Entries supplied.
═══

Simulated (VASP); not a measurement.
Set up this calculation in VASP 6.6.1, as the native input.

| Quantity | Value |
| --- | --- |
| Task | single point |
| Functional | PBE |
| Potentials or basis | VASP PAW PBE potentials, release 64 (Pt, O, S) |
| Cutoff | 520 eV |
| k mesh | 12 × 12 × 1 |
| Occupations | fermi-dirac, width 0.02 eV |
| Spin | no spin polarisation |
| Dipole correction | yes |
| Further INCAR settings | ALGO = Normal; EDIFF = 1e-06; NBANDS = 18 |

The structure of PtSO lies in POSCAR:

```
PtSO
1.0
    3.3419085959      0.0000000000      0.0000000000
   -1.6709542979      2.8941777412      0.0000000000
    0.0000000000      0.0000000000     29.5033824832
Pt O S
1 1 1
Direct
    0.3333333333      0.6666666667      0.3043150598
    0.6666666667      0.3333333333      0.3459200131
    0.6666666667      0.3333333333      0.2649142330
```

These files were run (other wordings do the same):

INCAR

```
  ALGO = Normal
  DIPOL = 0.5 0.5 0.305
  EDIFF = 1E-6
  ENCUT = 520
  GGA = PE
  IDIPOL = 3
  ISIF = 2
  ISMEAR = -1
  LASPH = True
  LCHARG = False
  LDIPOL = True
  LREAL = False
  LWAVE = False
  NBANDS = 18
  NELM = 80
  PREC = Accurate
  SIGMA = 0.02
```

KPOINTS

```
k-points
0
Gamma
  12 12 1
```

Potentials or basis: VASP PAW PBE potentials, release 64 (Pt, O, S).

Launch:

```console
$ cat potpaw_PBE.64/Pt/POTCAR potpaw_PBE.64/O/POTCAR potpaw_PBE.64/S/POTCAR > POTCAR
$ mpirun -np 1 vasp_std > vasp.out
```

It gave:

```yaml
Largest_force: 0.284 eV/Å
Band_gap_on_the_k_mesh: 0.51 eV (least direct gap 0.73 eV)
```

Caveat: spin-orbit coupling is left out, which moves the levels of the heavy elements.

═══

Activity. Only the lines above starting with the one with "single point |" and going through the one with "correction | yes |" are to be copied, word for word and with both ends kept.

Task response.
| Task | single point |
| Functional | PBE |
| Potentials or basis | VASP PAW PBE potentials, release 64 (Pt, O, S) |
| Cutoff | 520 eV |
| k mesh | 12 × 12 × 1 |
| Occupations | fermi-dirac, width 0.02 eV |
| Spin | no spin polarisation |
| Dipole correction | yes |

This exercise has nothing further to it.